- Work item
Each entry, in full: reproduce it exactly.

- Given records
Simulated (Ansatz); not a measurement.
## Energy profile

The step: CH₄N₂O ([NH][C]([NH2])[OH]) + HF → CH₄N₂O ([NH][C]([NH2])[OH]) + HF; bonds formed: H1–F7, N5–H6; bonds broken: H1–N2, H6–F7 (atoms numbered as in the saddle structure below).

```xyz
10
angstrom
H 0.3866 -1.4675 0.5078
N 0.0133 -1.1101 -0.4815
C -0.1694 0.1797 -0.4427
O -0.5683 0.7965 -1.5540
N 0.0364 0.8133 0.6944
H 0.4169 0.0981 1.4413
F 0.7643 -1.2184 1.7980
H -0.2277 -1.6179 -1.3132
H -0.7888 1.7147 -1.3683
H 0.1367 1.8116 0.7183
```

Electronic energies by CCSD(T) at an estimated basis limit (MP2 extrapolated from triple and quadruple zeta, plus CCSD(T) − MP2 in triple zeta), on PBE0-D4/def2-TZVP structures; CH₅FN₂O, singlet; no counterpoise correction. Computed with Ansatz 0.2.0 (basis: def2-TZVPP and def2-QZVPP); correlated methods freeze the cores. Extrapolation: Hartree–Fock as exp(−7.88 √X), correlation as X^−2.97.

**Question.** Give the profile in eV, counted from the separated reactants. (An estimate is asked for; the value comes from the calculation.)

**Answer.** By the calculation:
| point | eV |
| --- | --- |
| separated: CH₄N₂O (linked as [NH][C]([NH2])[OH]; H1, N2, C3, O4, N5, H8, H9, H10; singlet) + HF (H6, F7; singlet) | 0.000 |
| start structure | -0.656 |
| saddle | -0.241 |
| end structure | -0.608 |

- Answer space
Simulated (Ansatz); not a measurement.
## Energy profile

The step: CH₄N₂O ([NH][C]([NH2])[OH]) + HF → CH₄N₂O ([NH][C]([NH2])[OH]) + HF; bonds formed: H1–F7, N5–H6; bonds broken: H1–N2, H6–F7 (atoms numbered as in the saddle structure below).

```xyz
10
angstrom
H 0.3866 -1.4675 0.5078
N 0.0133 -1.1101 -0.4815
C -0.1694 0.1797 -0.4427
O -0.5683 0.7965 -1.5540
N 0.0364 0.8133 0.6944
H 0.4169 0.0981 1.4413
F 0.7643 -1.2184 1.7980
H -0.2277 -1.6179 -1.3132
H -0.7888 1.7147 -1.3683
H 0.1367 1.8116 0.7183
```

Electronic energies by CCSD(T) at an estimated basis limit (MP2 extrapolated from triple and quadruple zeta, plus CCSD(T) − MP2 in triple zeta), on PBE0-D4/def2-TZVP structures; CH₅FN₂O, singlet; no counterpoise correction. Computed with Ansatz 0.2.0 (basis: def2-TZVPP and def2-QZVPP); correlated methods freeze the cores. Extrapolation: Hartree–Fock as exp(−7.88 √X), correlation as X^−2.97.

**Question.** Give the profile in eV, counted from the separated reactants. (An estimate is asked for; the value comes from the calculation.)

**Answer.** By the calculation:
| point | eV |
| --- | --- |
| separated: CH₄N₂O (linked as [NH][C]([NH2])[OH]; H1, N2, C3, O4, N5, H8, H9, H10; singlet) + HF (H6, F7; singlet) | 0.000 |
| start structure | -0.656 |
| saddle | -0.241 |
| end structure | -0.608 |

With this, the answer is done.